Data section below:
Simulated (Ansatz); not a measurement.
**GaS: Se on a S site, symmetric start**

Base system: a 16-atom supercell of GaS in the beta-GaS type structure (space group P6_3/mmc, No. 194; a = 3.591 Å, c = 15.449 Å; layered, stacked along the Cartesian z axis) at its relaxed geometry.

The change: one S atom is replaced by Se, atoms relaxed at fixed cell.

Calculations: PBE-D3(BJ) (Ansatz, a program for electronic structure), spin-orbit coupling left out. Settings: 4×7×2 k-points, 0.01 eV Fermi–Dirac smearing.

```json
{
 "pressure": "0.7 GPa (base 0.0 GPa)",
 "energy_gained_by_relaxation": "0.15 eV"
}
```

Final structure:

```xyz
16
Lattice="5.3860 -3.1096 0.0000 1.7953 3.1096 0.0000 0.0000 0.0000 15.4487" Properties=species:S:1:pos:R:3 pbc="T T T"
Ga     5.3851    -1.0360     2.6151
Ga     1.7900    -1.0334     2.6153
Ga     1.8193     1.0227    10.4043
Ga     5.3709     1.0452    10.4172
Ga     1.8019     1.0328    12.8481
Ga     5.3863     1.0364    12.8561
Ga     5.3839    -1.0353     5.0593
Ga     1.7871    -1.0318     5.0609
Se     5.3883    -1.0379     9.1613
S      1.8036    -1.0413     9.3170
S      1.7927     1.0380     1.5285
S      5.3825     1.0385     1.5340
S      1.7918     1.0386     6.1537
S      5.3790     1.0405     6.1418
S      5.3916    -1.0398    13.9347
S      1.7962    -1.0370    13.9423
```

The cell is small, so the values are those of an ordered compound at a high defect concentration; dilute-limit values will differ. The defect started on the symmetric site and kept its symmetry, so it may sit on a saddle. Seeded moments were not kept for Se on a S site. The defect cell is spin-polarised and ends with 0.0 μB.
End of Data section.

**Exercise:** Output the listing verbatim through the "The change: one" line.

**Reply:**
Simulated (Ansatz); not a measurement.
**GaS: Se on a S site, symmetric start**

Base system: a 16-atom supercell of GaS in the beta-GaS type structure (space group P6_3/mmc, No. 194; a = 3.591 Å, c = 15.449 Å; layered, stacked along the Cartesian z axis) at its relaxed geometry.

The change: one S atom is replaced by Se, atoms relaxed at fixed cell.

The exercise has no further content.